DATA EXTRACT:
* * * * *

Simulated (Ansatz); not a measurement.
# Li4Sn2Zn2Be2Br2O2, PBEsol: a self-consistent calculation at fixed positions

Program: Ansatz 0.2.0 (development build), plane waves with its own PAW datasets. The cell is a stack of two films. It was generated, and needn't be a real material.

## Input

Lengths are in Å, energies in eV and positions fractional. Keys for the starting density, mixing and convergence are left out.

* * * * *

ACTION ITEM:
Please write out all the data above, exactly as it reads.

TASK RESPONSE:
Simulated (Ansatz); not a measurement.
# Li4Sn2Zn2Be2Br2O2, PBEsol: a self-consistent calculation at fixed positions

Program: Ansatz 0.2.0 (development build), plane waves with its own PAW datasets. The cell is a stack of two films. It was generated, and needn't be a real material.

## Input

Lengths are in Å, energies in eV and positions fractional. Keys for the starting density, mixing and convergence are left out.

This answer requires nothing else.